--- START ---
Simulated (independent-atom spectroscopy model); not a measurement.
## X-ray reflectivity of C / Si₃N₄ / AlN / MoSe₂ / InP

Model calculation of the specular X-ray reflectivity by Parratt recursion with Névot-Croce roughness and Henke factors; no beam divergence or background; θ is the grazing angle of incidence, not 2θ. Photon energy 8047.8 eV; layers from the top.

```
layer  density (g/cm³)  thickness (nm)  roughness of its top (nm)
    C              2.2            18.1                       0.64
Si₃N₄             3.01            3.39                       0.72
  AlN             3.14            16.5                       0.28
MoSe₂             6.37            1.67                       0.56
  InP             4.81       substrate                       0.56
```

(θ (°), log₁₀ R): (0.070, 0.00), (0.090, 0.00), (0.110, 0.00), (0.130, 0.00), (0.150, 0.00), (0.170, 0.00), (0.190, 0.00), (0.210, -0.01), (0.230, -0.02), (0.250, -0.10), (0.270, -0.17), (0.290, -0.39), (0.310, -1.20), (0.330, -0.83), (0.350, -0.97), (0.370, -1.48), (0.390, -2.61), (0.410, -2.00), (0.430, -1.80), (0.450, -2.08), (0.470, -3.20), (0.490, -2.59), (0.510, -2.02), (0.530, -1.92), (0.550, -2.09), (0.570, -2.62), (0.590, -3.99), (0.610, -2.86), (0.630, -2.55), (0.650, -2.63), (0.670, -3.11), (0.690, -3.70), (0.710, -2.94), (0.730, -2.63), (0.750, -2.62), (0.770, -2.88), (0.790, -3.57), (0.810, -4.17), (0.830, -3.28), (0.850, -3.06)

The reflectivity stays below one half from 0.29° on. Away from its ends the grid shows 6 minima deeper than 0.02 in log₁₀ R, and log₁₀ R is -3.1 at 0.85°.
--- END ---

Requirement
Please copy the lines in the records above between the one holding "Model calculation of" and the one holding "(θ (°), log₁₀", inclusive, exactly and with no other line.

Written answer
Model calculation of the specular X-ray reflectivity by Parratt recursion with Névot-Croce roughness and Henke factors; no beam divergence or background; θ is the grazing angle of incidence, not 2θ. Photon energy 8047.8 eV; layers from the top.

```
layer  density (g/cm³)  thickness (nm)  roughness of its top (nm)
    C              2.2            18.1                       0.64
Si₃N₄             3.01            3.39                       0.72
  AlN             3.14            16.5                       0.28
MoSe₂             6.37            1.67                       0.56
  InP             4.81       substrate                       0.56
```

(θ (°), log₁₀ R): (0.070, 0.00), (0.090, 0.00), (0.110, 0.00), (0.130, 0.00), (0.150, 0.00), (0.170, 0.00), (0.190, 0.00), (0.210, -0.01), (0.230, -0.02), (0.250, -0.10), (0.270, -0.17), (0.290, -0.39), (0.310, -1.20), (0.330, -0.83), (0.350, -0.97), (0.370, -1.48), (0.390, -2.61), (0.410, -2.00), (0.430, -1.80), (0.450, -2.08), (0.470, -3.20), (0.490, -2.59), (0.510, -2.02), (0.530, -1.92), (0.550, -2.09), (0.570, -2.62), (0.590, -3.99), (0.610, -2.86), (0.630, -2.55), (0.650, -2.63), (0.670, -3.11), (0.690, -3.70), (0.710, -2.94), (0.730, -2.63), (0.750, -2.62), (0.770, -2.88), (0.790, -3.57), (0.810, -4.17), (0.830, -3.28), (0.850, -3.06)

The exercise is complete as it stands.